EXERCISE —
What do the lines say, reproduced word for word, from the first of the entries below through the line bearing "It is tetragonal, P-4m2"?

DATA FOR ANALYSIS —
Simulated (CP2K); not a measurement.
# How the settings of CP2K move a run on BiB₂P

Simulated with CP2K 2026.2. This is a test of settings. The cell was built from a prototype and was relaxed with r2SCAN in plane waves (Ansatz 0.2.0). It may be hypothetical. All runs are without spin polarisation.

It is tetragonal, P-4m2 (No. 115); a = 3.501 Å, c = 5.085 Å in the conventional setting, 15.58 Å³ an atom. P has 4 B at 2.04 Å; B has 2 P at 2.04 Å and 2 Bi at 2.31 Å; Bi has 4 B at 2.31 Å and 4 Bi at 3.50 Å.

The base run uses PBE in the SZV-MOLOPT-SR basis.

ANSWER BOX —
Simulated (CP2K); not a measurement.
# How the settings of CP2K move a run on BiB₂P

Simulated with CP2K 2026.2. This is a test of settings. The cell was built from a prototype and was relaxed with r2SCAN in plane waves (Ansatz 0.2.0). It may be hypothetical. All runs are without spin polarisation.

It is tetragonal, P-4m2 (No. 115); a = 3.501 Å, c = 5.085 Å in the conventional setting, 15.58 Å³ an atom. P has 4 B at 2.04 Å; B has 2 P at 2.04 Å and 2 Bi at 2.31 Å; Bi has 4 B at 2.31 Å and 4 Bi at 3.50 Å.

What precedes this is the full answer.